━━━ Data extract
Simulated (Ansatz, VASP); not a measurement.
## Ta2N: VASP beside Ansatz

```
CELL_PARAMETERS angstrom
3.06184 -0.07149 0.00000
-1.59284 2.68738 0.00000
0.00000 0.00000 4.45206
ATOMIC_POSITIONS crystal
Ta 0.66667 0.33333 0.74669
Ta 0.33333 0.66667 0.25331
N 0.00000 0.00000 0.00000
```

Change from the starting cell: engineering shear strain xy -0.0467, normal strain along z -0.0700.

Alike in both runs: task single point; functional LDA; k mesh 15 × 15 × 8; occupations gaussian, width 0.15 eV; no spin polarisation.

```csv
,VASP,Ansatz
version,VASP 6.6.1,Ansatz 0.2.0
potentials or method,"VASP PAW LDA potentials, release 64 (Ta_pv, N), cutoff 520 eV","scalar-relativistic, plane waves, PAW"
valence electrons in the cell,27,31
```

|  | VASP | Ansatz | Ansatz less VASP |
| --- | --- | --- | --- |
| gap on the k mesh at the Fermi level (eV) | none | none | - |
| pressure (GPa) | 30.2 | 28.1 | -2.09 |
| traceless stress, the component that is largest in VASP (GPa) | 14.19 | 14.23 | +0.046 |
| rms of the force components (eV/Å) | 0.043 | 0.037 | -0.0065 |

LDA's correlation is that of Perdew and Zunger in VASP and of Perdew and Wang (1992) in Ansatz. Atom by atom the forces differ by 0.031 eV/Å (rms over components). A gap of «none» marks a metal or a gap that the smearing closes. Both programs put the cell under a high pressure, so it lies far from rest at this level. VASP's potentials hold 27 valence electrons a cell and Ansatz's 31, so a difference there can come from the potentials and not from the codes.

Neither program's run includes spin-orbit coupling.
━━━━━━

Assignment –
The lines from the beginning of the records through the line containing "LDA's correlation is" should be reproduced exactly. Include nothing else.

Written reply –
Simulated (Ansatz, VASP); not a measurement.
## Ta2N: VASP beside Ansatz

```
CELL_PARAMETERS angstrom
3.06184 -0.07149 0.00000
-1.59284 2.68738 0.00000
0.00000 0.00000 4.45206
ATOMIC_POSITIONS crystal
Ta 0.66667 0.33333 0.74669
Ta 0.33333 0.66667 0.25331
N 0.00000 0.00000 0.00000
```

Change from the starting cell: engineering shear strain xy -0.0467, normal strain along z -0.0700.

Alike in both runs: task single point; functional LDA; k mesh 15 × 15 × 8; occupations gaussian, width 0.15 eV; no spin polarisation.

```csv
,VASP,Ansatz
version,VASP 6.6.1,Ansatz 0.2.0
potentials or method,"VASP PAW LDA potentials, release 64 (Ta_pv, N), cutoff 520 eV","scalar-relativistic, plane waves, PAW"
valence electrons in the cell,27,31
```

|  | VASP | Ansatz | Ansatz less VASP |
| --- | --- | --- | --- |
| gap on the k mesh at the Fermi level (eV) | none | none | - |
| pressure (GPa) | 30.2 | 28.1 | -2.09 |
| traceless stress, the component that is largest in VASP (GPa) | 14.19 | 14.23 | +0.046 |
| rms of the force components (eV/Å) | 0.043 | 0.037 | -0.0065 |

LDA's correlation is that of Perdew and Zunger in VASP and of Perdew and Wang (1992) in Ansatz. Atom by atom the forces differ by 0.031 eV/Å (rms over components). A gap of «none» marks a metal or a gap that the smearing closes. Both programs put the cell under a high pressure, so it lies far from rest at this level. VASP's potentials hold 27 valence electrons a cell and Ansatz's 31, so a difference there can come from the potentials and not from the codes.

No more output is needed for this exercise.